*Work order*
Every record below is to be reproduced exactly.

▬▬▬

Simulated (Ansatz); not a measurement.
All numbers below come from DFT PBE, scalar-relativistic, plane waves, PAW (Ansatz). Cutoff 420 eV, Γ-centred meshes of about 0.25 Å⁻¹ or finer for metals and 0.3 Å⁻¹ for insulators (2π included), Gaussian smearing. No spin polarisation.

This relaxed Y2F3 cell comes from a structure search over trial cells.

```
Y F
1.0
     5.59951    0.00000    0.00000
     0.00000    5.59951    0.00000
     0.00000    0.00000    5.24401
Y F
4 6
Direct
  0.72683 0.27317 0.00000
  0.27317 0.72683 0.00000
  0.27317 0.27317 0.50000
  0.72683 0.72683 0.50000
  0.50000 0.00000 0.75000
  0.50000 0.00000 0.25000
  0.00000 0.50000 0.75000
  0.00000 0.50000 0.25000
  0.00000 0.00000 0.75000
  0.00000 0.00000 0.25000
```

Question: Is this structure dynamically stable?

▬▬▬

*Answer space*
Simulated (Ansatz); not a measurement.
All numbers below come from DFT PBE, scalar-relativistic, plane waves, PAW (Ansatz). Cutoff 420 eV, Γ-centred meshes of about 0.25 Å⁻¹ or finer for metals and 0.3 Å⁻¹ for insulators (2π included), Gaussian smearing. No spin polarisation.

This relaxed Y2F3 cell comes from a structure search over trial cells.

```
Y F
1.0
     5.59951    0.00000    0.00000
     0.00000    5.59951    0.00000
     0.00000    0.00000    5.24401
Y F
4 6
Direct
  0.72683 0.27317 0.00000
  0.27317 0.72683 0.00000
  0.27317 0.27317 0.50000
  0.72683 0.72683 0.50000
  0.50000 0.00000 0.75000
  0.50000 0.00000 0.25000
  0.00000 0.50000 0.75000
  0.00000 0.50000 0.25000
  0.00000 0.00000 0.75000
  0.00000 0.00000 0.25000
```

Question: Is this structure dynamically stable?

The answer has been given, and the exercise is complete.